### LISTED ENTRIES:
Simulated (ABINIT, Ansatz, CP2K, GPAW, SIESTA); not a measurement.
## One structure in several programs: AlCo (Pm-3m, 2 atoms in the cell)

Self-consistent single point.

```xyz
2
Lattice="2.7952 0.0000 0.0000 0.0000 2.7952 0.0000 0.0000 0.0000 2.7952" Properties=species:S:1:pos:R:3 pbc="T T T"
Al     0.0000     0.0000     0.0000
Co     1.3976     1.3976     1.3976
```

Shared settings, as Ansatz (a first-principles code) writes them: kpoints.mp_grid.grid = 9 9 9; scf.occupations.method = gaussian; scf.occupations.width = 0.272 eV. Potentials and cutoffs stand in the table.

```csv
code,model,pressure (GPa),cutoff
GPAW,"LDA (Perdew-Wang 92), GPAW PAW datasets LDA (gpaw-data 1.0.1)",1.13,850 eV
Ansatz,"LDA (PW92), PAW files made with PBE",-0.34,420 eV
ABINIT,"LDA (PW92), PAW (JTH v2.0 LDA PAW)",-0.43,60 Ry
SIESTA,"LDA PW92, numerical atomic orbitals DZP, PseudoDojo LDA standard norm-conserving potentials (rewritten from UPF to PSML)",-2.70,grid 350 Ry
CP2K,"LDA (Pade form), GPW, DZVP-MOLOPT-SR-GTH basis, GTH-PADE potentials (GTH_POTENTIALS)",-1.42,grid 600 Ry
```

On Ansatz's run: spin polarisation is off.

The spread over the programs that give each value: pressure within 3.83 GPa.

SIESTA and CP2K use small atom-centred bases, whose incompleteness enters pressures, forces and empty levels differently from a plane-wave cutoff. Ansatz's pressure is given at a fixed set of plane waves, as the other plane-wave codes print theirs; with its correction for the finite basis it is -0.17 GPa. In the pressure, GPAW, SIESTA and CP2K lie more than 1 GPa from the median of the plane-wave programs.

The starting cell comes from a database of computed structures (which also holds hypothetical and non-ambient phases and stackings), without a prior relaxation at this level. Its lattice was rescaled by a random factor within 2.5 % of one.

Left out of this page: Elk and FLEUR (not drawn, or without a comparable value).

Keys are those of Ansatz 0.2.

### WORK ITEM:
What is needed is an exact copy of the entries from their first line down to the line with "The spread over", that line included, and nothing beyond it.

### TASK ANSWER:
Simulated (ABINIT, Ansatz, CP2K, GPAW, SIESTA); not a measurement.
## One structure in several programs: AlCo (Pm-3m, 2 atoms in the cell)

Self-consistent single point.

```xyz
2
Lattice="2.7952 0.0000 0.0000 0.0000 2.7952 0.0000 0.0000 0.0000 2.7952" Properties=species:S:1:pos:R:3 pbc="T T T"
Al     0.0000     0.0000     0.0000
Co     1.3976     1.3976     1.3976
```

Shared settings, as Ansatz (a first-principles code) writes them: kpoints.mp_grid.grid = 9 9 9; scf.occupations.method = gaussian; scf.occupations.width = 0.272 eV. Potentials and cutoffs stand in the table.

```csv
code,model,pressure (GPa),cutoff
GPAW,"LDA (Perdew-Wang 92), GPAW PAW datasets LDA (gpaw-data 1.0.1)",1.13,850 eV
Ansatz,"LDA (PW92), PAW files made with PBE",-0.34,420 eV
ABINIT,"LDA (PW92), PAW (JTH v2.0 LDA PAW)",-0.43,60 Ry
SIESTA,"LDA PW92, numerical atomic orbitals DZP, PseudoDojo LDA standard norm-conserving potentials (rewritten from UPF to PSML)",-2.70,grid 350 Ry
CP2K,"LDA (Pade form), GPW, DZVP-MOLOPT-SR-GTH basis, GTH-PADE potentials (GTH_POTENTIALS)",-1.42,grid 600 Ry
```

On Ansatz's run: spin polarisation is off.

The spread over the programs that give each value: pressure within 3.83 GPa.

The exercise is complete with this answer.